[Work order]
Copy out the records that appear below, exactly as each one reads.

++++ Data shown ++++

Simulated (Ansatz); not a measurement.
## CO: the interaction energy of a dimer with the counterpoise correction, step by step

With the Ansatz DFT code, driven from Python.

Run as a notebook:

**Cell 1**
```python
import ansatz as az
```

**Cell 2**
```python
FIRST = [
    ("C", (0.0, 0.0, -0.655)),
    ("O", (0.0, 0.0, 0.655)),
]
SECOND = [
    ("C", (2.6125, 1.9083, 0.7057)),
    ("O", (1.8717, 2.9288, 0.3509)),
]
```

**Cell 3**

++++

[Result]
Simulated (Ansatz); not a measurement.
## CO: the interaction energy of a dimer with the counterpoise correction, step by step

With the Ansatz DFT code, driven from Python.

Run as a notebook:

**Cell 1**
```python
import ansatz as az
```

**Cell 2**
```python
FIRST = [
    ("C", (0.0, 0.0, -0.655)),
    ("O", (0.0, 0.0, 0.655)),
]
SECOND = [
    ("C", (2.6125, 1.9083, 0.7057)),
    ("O", (1.8717, 2.9288, 0.3509)),
]
```

**Cell 3**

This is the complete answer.